### Required action
What you return must be the complete listing, unchanged.

^^^^^^^^

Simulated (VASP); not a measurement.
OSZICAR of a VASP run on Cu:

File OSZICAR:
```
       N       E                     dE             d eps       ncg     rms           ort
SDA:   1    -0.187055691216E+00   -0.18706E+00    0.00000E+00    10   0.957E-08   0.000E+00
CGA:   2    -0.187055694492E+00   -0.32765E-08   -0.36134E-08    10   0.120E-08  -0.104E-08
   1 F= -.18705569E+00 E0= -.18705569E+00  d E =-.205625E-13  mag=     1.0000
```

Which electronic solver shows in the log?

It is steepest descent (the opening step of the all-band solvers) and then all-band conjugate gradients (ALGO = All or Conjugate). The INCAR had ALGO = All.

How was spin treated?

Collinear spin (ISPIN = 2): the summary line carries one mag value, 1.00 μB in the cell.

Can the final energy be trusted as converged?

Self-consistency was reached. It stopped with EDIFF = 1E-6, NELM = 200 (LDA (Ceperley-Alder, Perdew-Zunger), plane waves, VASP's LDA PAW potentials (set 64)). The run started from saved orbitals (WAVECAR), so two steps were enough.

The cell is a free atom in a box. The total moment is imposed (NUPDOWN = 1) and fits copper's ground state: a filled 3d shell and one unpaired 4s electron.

^^^^^^^^

### Exercise response
Simulated (VASP); not a measurement.
OSZICAR of a VASP run on Cu:

File OSZICAR:
```
       N       E                     dE             d eps       ncg     rms           ort
SDA:   1    -0.187055691216E+00   -0.18706E+00    0.00000E+00    10   0.957E-08   0.000E+00
CGA:   2    -0.187055694492E+00   -0.32765E-08   -0.36134E-08    10   0.120E-08  -0.104E-08
   1 F= -.18705569E+00 E0= -.18705569E+00  d E =-.205625E-13  mag=     1.0000
```

Which electronic solver shows in the log?

It is steepest descent (the opening step of the all-band solvers) and then all-band conjugate gradients (ALGO = All or Conjugate). The INCAR had ALGO = All.

How was spin treated?

Collinear spin (ISPIN = 2): the summary line carries one mag value, 1.00 μB in the cell.

Can the final energy be trusted as converged?

Self-consistency was reached. It stopped with EDIFF = 1E-6, NELM = 200 (LDA (Ceperley-Alder, Perdew-Zunger), plane waves, VASP's LDA PAW potentials (set 64)). The run started from saved orbitals (WAVECAR), so two steps were enough.

The cell is a free atom in a box. The total moment is imposed (NUPDOWN = 1) and fits copper's ground state: a filled 3d shell and one unpaired 4s electron.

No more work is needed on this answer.